§ Work order:
Your answer must hold only the lines below from the line containing "Setting: static, neutral" through the line containing "Total energies of", each reproduced exactly.

━━ Information shown
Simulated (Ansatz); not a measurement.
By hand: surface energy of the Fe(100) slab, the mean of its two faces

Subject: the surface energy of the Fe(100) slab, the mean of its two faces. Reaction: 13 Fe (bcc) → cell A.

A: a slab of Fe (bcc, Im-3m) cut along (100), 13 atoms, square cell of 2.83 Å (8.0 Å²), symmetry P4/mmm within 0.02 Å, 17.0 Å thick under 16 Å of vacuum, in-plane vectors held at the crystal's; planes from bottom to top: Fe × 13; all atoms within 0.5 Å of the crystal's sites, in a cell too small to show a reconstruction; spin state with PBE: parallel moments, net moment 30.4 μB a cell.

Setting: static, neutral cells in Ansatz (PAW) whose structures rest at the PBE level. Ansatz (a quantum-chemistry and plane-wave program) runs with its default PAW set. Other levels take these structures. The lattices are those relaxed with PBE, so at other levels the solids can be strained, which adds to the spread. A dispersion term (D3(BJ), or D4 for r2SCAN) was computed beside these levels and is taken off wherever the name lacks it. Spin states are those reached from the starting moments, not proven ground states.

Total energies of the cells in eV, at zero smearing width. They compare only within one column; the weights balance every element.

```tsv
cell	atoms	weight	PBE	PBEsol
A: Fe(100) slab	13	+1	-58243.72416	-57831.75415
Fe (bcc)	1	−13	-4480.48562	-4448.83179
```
━━━━

§ Response area:
Setting: static, neutral cells in Ansatz (PAW) whose structures rest at the PBE level. Ansatz (a quantum-chemistry and plane-wave program) runs with its default PAW set. Other levels take these structures. The lattices are those relaxed with PBE, so at other levels the solids can be strained, which adds to the spread. A dispersion term (D3(BJ), or D4 for r2SCAN) was computed beside these levels and is taken off wherever the name lacks it. Spin states are those reached from the starting moments, not proven ground states.

Total energies of the cells in eV, at zero smearing width. They compare only within one column; the weights balance every element.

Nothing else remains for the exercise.